◆ Study material
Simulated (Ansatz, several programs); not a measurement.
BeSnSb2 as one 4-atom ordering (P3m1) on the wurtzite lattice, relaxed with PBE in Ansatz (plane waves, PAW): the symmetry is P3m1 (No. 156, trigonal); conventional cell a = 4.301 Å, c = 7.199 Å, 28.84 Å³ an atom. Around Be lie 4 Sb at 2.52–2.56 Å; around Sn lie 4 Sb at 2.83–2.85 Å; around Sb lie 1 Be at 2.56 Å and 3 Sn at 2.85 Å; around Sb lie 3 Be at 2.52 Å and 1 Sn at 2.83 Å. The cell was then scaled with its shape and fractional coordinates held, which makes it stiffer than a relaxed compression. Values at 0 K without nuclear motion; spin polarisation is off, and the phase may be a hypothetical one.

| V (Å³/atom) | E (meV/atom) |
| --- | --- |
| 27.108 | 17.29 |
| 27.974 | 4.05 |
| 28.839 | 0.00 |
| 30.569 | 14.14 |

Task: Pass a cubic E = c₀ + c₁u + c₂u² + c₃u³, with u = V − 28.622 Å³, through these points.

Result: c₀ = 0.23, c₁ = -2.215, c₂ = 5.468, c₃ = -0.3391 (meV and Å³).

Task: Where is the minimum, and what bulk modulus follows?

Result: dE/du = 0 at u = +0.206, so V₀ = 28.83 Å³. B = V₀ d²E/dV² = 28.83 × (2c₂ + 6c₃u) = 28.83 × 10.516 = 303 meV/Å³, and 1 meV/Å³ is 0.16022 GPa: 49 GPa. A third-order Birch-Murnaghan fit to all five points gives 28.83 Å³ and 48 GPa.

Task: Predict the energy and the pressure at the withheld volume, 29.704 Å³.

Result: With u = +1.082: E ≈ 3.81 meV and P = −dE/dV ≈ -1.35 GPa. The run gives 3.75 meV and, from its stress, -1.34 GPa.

◆ Work instruction
Only the lines from the start of the material through the line containing "Task: Predict the" should be repeated, and they should be repeated exactly.

◆ Answer area
Simulated (Ansatz, several programs); not a measurement.
BeSnSb2 as one 4-atom ordering (P3m1) on the wurtzite lattice, relaxed with PBE in Ansatz (plane waves, PAW): the symmetry is P3m1 (No. 156, trigonal); conventional cell a = 4.301 Å, c = 7.199 Å, 28.84 Å³ an atom. Around Be lie 4 Sb at 2.52–2.56 Å; around Sn lie 4 Sb at 2.83–2.85 Å; around Sb lie 1 Be at 2.56 Å and 3 Sn at 2.85 Å; around Sb lie 3 Be at 2.52 Å and 1 Sn at 2.83 Å. The cell was then scaled with its shape and fractional coordinates held, which makes it stiffer than a relaxed compression. Values at 0 K without nuclear motion; spin polarisation is off, and the phase may be a hypothetical one.

| V (Å³/atom) | E (meV/atom) |
| --- | --- |
| 27.108 | 17.29 |
| 27.974 | 4.05 |
| 28.839 | 0.00 |
| 30.569 | 14.14 |

Task: Pass a cubic E = c₀ + c₁u + c₂u² + c₃u³, with u = V − 28.622 Å³, through these points.

Result: c₀ = 0.23, c₁ = -2.215, c₂ = 5.468, c₃ = -0.3391 (meV and Å³).

Task: Where is the minimum, and what bulk modulus follows?

Result: dE/du = 0 at u = +0.206, so V₀ = 28.83 Å³. B = V₀ d²E/dV² = 28.83 × (2c₂ + 6c₃u) = 28.83 × 10.516 = 303 meV/Å³, and 1 meV/Å³ is 0.16022 GPa: 49 GPa. A third-order Birch-Murnaghan fit to all five points gives 28.83 Å³ and 48 GPa.

Task: Predict the energy and the pressure at the withheld volume, 29.704 Å³.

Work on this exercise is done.